#### Brief
Write back every record verbatim.

════════

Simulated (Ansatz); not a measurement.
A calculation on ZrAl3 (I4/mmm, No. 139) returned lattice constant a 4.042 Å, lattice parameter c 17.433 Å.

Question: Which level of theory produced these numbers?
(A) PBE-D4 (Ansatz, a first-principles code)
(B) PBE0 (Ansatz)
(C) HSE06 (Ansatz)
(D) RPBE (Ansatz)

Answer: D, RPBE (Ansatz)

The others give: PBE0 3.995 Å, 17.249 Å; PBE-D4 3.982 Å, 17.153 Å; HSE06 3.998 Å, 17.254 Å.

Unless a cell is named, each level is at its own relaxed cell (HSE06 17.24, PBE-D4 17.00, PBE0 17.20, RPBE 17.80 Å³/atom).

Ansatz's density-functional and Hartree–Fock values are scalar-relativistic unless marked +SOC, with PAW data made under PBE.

════════

#### Exercise answer
Simulated (Ansatz); not a measurement.
A calculation on ZrAl3 (I4/mmm, No. 139) returned lattice constant a 4.042 Å, lattice parameter c 17.433 Å.

Question: Which level of theory produced these numbers?
(A) PBE-D4 (Ansatz, a first-principles code)
(B) PBE0 (Ansatz)
(C) HSE06 (Ansatz)
(D) RPBE (Ansatz)

Answer: D, RPBE (Ansatz)

The others give: PBE0 3.995 Å, 17.249 Å; PBE-D4 3.982 Å, 17.153 Å; HSE06 3.998 Å, 17.254 Å.

Unless a cell is named, each level is at its own relaxed cell (HSE06 17.24, PBE-D4 17.00, PBE0 17.20, RPBE 17.80 Å³/atom).

Ansatz's density-functional and Hartree–Fock values are scalar-relativistic unless marked +SOC, with PAW data made under PBE.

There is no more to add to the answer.